Information given
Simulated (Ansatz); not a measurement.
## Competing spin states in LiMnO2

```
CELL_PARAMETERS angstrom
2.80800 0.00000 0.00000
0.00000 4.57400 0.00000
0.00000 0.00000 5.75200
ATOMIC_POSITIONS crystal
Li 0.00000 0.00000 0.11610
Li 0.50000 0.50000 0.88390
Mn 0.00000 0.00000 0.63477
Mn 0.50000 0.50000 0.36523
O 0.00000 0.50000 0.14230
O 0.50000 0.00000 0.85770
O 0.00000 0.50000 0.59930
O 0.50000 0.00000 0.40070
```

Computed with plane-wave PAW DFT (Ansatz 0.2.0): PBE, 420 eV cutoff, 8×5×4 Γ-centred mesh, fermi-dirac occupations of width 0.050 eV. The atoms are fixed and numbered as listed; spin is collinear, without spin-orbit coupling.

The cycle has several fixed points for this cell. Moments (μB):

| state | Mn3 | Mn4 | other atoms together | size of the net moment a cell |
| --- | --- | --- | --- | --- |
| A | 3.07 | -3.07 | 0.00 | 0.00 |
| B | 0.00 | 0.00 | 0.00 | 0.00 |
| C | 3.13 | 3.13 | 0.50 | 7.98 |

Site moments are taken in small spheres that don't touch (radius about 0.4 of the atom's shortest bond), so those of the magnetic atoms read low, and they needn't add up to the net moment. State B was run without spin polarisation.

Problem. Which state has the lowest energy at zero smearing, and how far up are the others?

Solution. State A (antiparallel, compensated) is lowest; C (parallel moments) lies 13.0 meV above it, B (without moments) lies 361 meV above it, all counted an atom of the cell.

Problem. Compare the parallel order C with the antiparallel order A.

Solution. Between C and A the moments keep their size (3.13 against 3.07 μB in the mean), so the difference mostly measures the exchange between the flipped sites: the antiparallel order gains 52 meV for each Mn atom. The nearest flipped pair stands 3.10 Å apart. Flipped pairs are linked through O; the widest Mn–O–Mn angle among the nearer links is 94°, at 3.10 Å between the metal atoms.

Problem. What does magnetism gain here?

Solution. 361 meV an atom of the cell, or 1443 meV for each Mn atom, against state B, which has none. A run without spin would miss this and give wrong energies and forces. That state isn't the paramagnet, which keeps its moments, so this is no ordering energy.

Work task
Begin at the first line of the material and transcribe each line exactly. End with the line containing "0.50 | 7.98 |", and give nothing else.

Task output
Simulated (Ansatz); not a measurement.
## Competing spin states in LiMnO2

```
CELL_PARAMETERS angstrom
2.80800 0.00000 0.00000
0.00000 4.57400 0.00000
0.00000 0.00000 5.75200
ATOMIC_POSITIONS crystal
Li 0.00000 0.00000 0.11610
Li 0.50000 0.50000 0.88390
Mn 0.00000 0.00000 0.63477
Mn 0.50000 0.50000 0.36523
O 0.00000 0.50000 0.14230
O 0.50000 0.00000 0.85770
O 0.00000 0.50000 0.59930
O 0.50000 0.00000 0.40070
```

Computed with plane-wave PAW DFT (Ansatz 0.2.0): PBE, 420 eV cutoff, 8×5×4 Γ-centred mesh, fermi-dirac occupations of width 0.050 eV. The atoms are fixed and numbered as listed; spin is collinear, without spin-orbit coupling.

The cycle has several fixed points for this cell. Moments (μB):

| state | Mn3 | Mn4 | other atoms together | size of the net moment a cell |
| --- | --- | --- | --- | --- |
| A | 3.07 | -3.07 | 0.00 | 0.00 |
| B | 0.00 | 0.00 | 0.00 | 0.00 |
| C | 3.13 | 3.13 | 0.50 | 7.98 |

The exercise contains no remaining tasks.